Material supplied:
==========

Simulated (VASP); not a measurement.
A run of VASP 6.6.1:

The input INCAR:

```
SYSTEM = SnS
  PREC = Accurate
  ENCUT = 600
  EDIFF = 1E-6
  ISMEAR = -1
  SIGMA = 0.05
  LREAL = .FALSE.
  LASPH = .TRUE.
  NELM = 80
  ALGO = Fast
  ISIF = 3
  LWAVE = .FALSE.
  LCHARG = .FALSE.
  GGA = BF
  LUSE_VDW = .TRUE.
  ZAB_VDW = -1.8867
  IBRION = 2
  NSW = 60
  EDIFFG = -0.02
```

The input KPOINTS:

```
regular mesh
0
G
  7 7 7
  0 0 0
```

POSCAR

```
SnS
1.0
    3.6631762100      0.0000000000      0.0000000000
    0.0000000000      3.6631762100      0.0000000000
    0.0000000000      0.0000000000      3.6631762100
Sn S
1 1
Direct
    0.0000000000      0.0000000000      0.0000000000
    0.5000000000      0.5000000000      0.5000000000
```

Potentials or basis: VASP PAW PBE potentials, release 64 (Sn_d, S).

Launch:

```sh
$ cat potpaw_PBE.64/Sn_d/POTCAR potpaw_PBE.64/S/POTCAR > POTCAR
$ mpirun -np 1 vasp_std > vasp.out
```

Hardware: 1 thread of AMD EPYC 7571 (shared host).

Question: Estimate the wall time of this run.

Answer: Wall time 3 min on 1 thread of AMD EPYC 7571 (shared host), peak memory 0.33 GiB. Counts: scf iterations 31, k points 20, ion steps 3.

==========

Work task: Write down exactly the span of lines above from the one containing "Hardware: 1 thread" to the one containing "Question: Estimate the wall time of this run.", both ends included.

Written answer:
Hardware: 1 thread of AMD EPYC 7571 (shared host).

Question: Estimate the wall time of this run.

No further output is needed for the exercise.